Required action: Search the listing below for the line containing "Method: DFT with". From there through the line containing "meV/atom, in agreement.", transcribe every line exactly, both ends included.

Information given:
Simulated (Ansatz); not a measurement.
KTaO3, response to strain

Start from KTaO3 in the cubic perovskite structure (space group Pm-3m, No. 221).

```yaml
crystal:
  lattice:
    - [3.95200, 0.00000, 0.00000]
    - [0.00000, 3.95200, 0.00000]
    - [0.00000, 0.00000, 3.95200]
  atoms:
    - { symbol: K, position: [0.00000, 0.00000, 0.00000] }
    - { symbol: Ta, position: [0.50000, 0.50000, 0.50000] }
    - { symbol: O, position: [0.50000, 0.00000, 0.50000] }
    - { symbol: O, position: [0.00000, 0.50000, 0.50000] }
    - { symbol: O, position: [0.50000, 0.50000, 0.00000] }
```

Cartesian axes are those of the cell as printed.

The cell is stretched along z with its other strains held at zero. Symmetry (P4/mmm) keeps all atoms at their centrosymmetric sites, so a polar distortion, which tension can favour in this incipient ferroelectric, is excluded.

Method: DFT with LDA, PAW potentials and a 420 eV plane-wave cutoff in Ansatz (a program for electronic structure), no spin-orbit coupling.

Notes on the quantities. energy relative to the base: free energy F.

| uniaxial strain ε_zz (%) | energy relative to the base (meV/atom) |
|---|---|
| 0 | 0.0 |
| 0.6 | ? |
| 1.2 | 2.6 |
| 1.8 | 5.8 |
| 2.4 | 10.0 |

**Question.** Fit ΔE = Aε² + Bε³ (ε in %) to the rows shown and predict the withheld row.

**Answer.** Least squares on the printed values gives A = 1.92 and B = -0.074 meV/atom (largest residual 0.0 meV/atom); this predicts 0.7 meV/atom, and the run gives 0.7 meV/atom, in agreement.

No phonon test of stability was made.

Exercise solution:
Method: DFT with LDA, PAW potentials and a 420 eV plane-wave cutoff in Ansatz (a program for electronic structure), no spin-orbit coupling.

Notes on the quantities. energy relative to the base: free energy F.

| uniaxial strain ε_zz (%) | energy relative to the base (meV/atom) |
|---|---|
| 0 | 0.0 |
| 0.6 | ? |
| 1.2 | 2.6 |
| 1.8 | 5.8 |
| 2.4 | 10.0 |

**Question.** Fit ΔE = Aε² + Bε³ (ε in %) to the rows shown and predict the withheld row.

**Answer.** Least squares on the printed values gives A = 1.92 and B = -0.074 meV/atom (largest residual 0.0 meV/atom); this predicts 0.7 meV/atom, and the run gives 0.7 meV/atom, in agreement.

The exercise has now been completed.